## Work item
From the first line to the last, copy the material exactly.

## Provided information
+ + +
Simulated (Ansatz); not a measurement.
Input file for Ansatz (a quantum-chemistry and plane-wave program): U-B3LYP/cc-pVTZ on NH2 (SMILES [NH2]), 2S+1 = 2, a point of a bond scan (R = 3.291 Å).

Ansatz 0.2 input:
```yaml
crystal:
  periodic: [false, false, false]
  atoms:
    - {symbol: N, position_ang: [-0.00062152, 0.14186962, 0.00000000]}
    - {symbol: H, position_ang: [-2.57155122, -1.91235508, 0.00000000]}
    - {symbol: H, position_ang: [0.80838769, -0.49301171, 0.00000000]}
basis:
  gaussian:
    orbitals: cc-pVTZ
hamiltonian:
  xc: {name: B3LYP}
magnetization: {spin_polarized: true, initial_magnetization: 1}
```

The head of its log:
+ + +

## Answer area
Simulated (Ansatz); not a measurement.
Input file for Ansatz (a quantum-chemistry and plane-wave program): U-B3LYP/cc-pVTZ on NH2 (SMILES [NH2]), 2S+1 = 2, a point of a bond scan (R = 3.291 Å).

Ansatz 0.2 input:
```yaml
crystal:
  periodic: [false, false, false]
  atoms:
    - {symbol: N, position_ang: [-0.00062152, 0.14186962, 0.00000000]}
    - {symbol: H, position_ang: [-2.57155122, -1.91235508, 0.00000000]}
    - {symbol: H, position_ang: [0.80838769, -0.49301171, 0.00000000]}
basis:
  gaussian:
    orbitals: cc-pVTZ
hamiltonian:
  xc: {name: B3LYP}
magnetization: {spin_polarized: true, initial_magnetization: 1}
```

The head of its log:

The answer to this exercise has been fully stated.